▶ **THE DATA**:
****************

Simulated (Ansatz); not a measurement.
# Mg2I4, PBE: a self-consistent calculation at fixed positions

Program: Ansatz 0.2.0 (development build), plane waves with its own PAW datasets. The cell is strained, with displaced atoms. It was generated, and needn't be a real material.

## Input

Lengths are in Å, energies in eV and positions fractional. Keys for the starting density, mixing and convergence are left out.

****************

▶ **BRIEF**: Since the material above must be kept intact, output it exactly as it is.

▶ **TASK RESPONSE**:
Simulated (Ansatz); not a measurement.
# Mg2I4, PBE: a self-consistent calculation at fixed positions

Program: Ansatz 0.2.0 (development build), plane waves with its own PAW datasets. The cell is strained, with displaced atoms. It was generated, and needn't be a real material.

## Input

Lengths are in Å, energies in eV and positions fractional. Keys for the starting density, mixing and convergence are left out.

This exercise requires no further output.